▶ [Supplied records]
*** Begin section ***
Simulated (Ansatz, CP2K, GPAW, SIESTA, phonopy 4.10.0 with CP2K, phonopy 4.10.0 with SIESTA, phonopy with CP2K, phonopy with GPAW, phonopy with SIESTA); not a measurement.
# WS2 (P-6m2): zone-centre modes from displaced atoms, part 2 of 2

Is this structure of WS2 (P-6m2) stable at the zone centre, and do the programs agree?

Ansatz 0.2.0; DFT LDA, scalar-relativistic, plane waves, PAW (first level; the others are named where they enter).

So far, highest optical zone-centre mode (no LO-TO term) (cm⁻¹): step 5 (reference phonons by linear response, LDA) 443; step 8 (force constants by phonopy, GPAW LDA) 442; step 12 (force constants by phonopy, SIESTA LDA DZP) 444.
*** End section ***

Each record above has to be set down again, exactly and completely.

▶ [Answer box]
Simulated (Ansatz, CP2K, GPAW, SIESTA, phonopy 4.10.0 with CP2K, phonopy 4.10.0 with SIESTA, phonopy with CP2K, phonopy with GPAW, phonopy with SIESTA); not a measurement.
# WS2 (P-6m2): zone-centre modes from displaced atoms, part 2 of 2

Is this structure of WS2 (P-6m2) stable at the zone centre, and do the programs agree?

Ansatz 0.2.0; DFT LDA, scalar-relativistic, plane waves, PAW (first level; the others are named where they enter).

So far, highest optical zone-centre mode (no LO-TO term) (cm⁻¹): step 5 (reference phonons by linear response, LDA) 443; step 8 (force constants by phonopy, GPAW LDA) 442; step 12 (force constants by phonopy, SIESTA LDA DZP) 444.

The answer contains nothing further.